◆ **Work request**
Set down, exactly as written, every line from the top of the records below to the line containing "Formation energies are", both ends included, and no others.

[Start of section]
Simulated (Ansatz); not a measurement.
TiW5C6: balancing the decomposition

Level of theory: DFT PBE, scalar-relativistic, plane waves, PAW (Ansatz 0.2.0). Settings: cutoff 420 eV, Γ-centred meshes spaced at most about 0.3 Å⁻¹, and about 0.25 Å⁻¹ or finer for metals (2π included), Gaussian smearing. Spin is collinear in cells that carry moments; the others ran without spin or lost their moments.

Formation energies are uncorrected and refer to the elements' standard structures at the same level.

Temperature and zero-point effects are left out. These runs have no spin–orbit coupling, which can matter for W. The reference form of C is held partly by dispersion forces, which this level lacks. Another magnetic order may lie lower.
[End of section]

◆ **Answer section**
Simulated (Ansatz); not a measurement.
TiW5C6: balancing the decomposition

Level of theory: DFT PBE, scalar-relativistic, plane waves, PAW (Ansatz 0.2.0). Settings: cutoff 420 eV, Γ-centred meshes spaced at most about 0.3 Å⁻¹, and about 0.25 Å⁻¹ or finer for metals (2π included), Gaussian smearing. Spin is collinear in cells that carry moments; the others ran without spin or lost their moments.

Formation energies are uncorrected and refer to the elements' standard structures at the same level.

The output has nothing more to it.